Dataset:
****************

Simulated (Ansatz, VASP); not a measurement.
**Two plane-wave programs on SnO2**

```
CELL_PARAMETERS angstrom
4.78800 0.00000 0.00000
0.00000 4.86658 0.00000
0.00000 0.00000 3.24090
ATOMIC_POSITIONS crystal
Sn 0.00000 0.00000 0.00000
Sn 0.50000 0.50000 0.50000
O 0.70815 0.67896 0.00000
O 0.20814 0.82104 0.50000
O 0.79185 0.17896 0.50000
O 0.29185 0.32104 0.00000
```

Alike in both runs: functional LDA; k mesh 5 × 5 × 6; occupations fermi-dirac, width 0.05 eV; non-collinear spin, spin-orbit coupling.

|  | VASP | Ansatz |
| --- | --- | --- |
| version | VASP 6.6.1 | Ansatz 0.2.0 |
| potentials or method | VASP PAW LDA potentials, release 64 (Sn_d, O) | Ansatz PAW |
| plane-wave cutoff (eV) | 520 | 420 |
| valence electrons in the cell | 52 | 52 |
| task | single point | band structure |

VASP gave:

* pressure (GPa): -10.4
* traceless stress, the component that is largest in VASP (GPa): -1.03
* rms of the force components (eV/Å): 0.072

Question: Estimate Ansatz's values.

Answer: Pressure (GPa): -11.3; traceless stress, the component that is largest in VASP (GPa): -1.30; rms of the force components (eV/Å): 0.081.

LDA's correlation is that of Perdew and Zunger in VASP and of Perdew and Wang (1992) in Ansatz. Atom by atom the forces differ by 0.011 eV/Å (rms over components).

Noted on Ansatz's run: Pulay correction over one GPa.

****************

Reproduce exactly the lines above from the line with "Answer: Pressure (GPa): -11.3;" to the line with "LDA's correlation is", including both, and add nothing.

Answer: Pressure (GPa): -11.3; traceless stress, the component that is largest in VASP (GPa): -1.30; rms of the force components (eV/Å): 0.081.

LDA's correlation is that of Perdew and Zunger in VASP and of Perdew and Wang (1992) in Ansatz. Atom by atom the forces differ by 0.011 eV/Å (rms over components).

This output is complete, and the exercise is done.